Records provided:
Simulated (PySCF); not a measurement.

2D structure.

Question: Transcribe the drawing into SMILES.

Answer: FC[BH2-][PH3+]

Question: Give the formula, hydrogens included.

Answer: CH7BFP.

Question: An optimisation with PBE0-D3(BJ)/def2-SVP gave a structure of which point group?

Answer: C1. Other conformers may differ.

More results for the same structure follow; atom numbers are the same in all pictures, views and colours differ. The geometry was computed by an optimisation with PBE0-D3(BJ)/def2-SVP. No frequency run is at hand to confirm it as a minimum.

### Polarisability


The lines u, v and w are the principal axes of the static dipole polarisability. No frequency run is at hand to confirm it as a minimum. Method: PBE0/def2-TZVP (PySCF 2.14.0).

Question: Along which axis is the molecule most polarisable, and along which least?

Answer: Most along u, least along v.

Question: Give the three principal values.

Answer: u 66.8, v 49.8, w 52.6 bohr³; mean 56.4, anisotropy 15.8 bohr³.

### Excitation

Exercise:
Across the whole listing, every line must be copied exactly.

Worked solution:
Simulated (PySCF); not a measurement.

2D structure.

Question: Transcribe the drawing into SMILES.

Answer: FC[BH2-][PH3+]

Question: Give the formula, hydrogens included.

Answer: CH7BFP.

Question: An optimisation with PBE0-D3(BJ)/def2-SVP gave a structure of which point group?

Answer: C1. Other conformers may differ.

More results for the same structure follow; atom numbers are the same in all pictures, views and colours differ. The geometry was computed by an optimisation with PBE0-D3(BJ)/def2-SVP. No frequency run is at hand to confirm it as a minimum.

### Polarisability


The lines u, v and w are the principal axes of the static dipole polarisability. No frequency run is at hand to confirm it as a minimum. Method: PBE0/def2-TZVP (PySCF 2.14.0).

Question: Along which axis is the molecule most polarisable, and along which least?

Answer: Most along u, least along v.

Question: Give the three principal values.

Answer: u 66.8, v 49.8, w 52.6 bohr³; mean 56.4, anisotropy 15.8 bohr³.

### Excitation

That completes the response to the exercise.